◆ ◆ ◆ ◆ ◆ ◆ ◆

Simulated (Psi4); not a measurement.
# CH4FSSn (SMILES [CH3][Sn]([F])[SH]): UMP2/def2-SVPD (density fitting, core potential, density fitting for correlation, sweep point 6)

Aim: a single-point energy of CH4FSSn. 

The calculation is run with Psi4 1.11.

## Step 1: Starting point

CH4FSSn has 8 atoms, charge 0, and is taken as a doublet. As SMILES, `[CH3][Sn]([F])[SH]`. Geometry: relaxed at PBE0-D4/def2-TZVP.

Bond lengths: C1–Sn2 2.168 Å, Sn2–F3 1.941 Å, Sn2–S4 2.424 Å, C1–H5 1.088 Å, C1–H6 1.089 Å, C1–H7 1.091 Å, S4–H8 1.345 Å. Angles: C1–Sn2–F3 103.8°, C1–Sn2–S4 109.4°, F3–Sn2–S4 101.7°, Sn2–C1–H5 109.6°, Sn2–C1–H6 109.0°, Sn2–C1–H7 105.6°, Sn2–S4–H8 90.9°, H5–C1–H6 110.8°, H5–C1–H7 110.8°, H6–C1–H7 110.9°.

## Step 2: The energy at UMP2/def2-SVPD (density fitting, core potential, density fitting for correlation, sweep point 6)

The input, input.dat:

◆ ◆ ◆ ◆ ◆ ◆ ◆

- Task item
Your answer should consist solely of the lines above from the line with "The calculation is run with Psi4 1.11." to the line with "CH4FSSn has 8", both included, reproduced exactly.

- Result
The calculation is run with Psi4 1.11.

## Step 1: Starting point

CH4FSSn has 8 atoms, charge 0, and is taken as a doublet. As SMILES, `[CH3][Sn]([F])[SH]`. Geometry: relaxed at PBE0-D4/def2-TZVP.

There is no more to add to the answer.